• _Work task_
Output each line of the listing that follows, with every character kept as it is.

=== Recorded information ===
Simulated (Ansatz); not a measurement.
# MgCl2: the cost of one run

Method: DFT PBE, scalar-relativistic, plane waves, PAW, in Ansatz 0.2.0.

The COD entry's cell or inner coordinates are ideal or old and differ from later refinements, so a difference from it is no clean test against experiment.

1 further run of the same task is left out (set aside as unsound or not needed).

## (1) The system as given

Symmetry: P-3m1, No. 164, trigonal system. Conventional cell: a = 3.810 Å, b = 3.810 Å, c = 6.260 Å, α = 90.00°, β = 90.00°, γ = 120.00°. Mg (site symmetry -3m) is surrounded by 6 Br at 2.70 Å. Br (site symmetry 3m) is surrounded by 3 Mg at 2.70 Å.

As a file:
===

• _Written solution_
Simulated (Ansatz); not a measurement.
# MgCl2: the cost of one run

Method: DFT PBE, scalar-relativistic, plane waves, PAW, in Ansatz 0.2.0.

The COD entry's cell or inner coordinates are ideal or old and differ from later refinements, so a difference from it is no clean test against experiment.

1 further run of the same task is left out (set aside as unsound or not needed).

## (1) The system as given

Symmetry: P-3m1, No. 164, trigonal system. Conventional cell: a = 3.810 Å, b = 3.810 Å, c = 6.260 Å, α = 90.00°, β = 90.00°, γ = 120.00°. Mg (site symmetry -3m) is surrounded by 6 Br at 2.70 Å. Br (site symmetry 3m) is surrounded by 3 Mg at 2.70 Å.

As a file:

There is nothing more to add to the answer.